Set out exactly, line by line, the stretch of data below that begins at the line containing "C–C (1.36 Å): ρ" and ends at the line containing "Si–N (1.74 Å): the", with both ends kept.

*** Data to examine

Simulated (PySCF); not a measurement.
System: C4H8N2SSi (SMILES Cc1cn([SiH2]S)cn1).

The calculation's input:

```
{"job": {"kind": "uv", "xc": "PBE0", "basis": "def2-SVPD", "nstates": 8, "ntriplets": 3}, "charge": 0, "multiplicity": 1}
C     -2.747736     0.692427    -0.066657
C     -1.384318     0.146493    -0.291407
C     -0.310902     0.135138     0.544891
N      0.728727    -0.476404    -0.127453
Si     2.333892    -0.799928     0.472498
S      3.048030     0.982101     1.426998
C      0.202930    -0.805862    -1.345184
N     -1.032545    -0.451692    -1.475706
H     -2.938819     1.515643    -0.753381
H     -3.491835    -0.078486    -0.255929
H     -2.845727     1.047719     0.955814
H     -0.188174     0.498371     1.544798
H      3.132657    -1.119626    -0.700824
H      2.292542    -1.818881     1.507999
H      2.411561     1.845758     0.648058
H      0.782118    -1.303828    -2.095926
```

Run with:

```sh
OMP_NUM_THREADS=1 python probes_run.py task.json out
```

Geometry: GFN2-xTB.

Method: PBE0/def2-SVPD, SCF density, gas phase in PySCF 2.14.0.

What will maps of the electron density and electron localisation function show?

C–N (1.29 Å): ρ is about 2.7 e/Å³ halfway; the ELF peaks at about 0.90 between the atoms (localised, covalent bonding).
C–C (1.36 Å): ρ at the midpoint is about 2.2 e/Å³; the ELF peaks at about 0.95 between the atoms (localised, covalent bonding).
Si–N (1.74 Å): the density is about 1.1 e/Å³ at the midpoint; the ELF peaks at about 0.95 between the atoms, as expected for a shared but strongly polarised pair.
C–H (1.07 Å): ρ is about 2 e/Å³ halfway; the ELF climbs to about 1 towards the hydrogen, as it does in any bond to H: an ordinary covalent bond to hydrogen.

******

### Reply
C–C (1.36 Å): ρ at the midpoint is about 2.2 e/Å³; the ELF peaks at about 0.95 between the atoms (localised, covalent bonding).
Si–N (1.74 Å): the density is about 1.1 e/Å³ at the midpoint; the ELF peaks at about 0.95 between the atoms, as expected for a shared but strongly polarised pair.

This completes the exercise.